## [Data for analysis]
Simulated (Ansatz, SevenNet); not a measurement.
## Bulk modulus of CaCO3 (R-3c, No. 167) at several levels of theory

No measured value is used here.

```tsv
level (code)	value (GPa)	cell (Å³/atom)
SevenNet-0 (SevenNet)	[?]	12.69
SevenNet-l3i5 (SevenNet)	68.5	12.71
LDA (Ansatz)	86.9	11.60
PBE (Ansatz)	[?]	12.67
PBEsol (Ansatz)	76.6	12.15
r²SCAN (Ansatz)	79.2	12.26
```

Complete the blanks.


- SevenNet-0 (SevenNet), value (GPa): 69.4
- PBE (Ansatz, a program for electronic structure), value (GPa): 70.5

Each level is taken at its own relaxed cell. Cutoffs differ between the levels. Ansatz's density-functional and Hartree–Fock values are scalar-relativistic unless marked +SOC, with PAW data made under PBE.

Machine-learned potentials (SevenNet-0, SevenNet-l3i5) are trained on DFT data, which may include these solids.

## [Work request]
Leaving every word in place, output the whole listing above.

## [Exercise answer]
Simulated (Ansatz, SevenNet); not a measurement.
## Bulk modulus of CaCO3 (R-3c, No. 167) at several levels of theory

No measured value is used here.

```tsv
level (code)	value (GPa)	cell (Å³/atom)
SevenNet-0 (SevenNet)	[?]	12.69
SevenNet-l3i5 (SevenNet)	68.5	12.71
LDA (Ansatz)	86.9	11.60
PBE (Ansatz)	[?]	12.67
PBEsol (Ansatz)	76.6	12.15
r²SCAN (Ansatz)	79.2	12.26
```

Complete the blanks.


- SevenNet-0 (SevenNet), value (GPa): 69.4
- PBE (Ansatz, a program for electronic structure), value (GPa): 70.5

Each level is taken at its own relaxed cell. Cutoffs differ between the levels. Ansatz's density-functional and Hartree–Fock values are scalar-relativistic unless marked +SOC, with PAW data made under PBE.

Machine-learned potentials (SevenNet-0, SevenNet-l3i5) are trained on DFT data, which may include these solids.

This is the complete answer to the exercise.